**Assigned task**: The line containing "What the run" marks the end: output every line of the data up to it, and that line too, exactly as written.

⁂

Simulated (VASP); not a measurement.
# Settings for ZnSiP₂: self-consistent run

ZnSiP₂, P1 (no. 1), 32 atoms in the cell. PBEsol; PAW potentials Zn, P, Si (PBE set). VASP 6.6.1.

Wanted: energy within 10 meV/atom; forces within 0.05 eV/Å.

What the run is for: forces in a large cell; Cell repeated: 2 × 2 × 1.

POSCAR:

⁂

**Answer box**:
Simulated (VASP); not a measurement.
# Settings for ZnSiP₂: self-consistent run

ZnSiP₂, P1 (no. 1), 32 atoms in the cell. PBEsol; PAW potentials Zn, P, Si (PBE set). VASP 6.6.1.

Wanted: energy within 10 meV/atom; forces within 0.05 eV/Å.

What the run is for: forces in a large cell; Cell repeated: 2 × 2 × 1.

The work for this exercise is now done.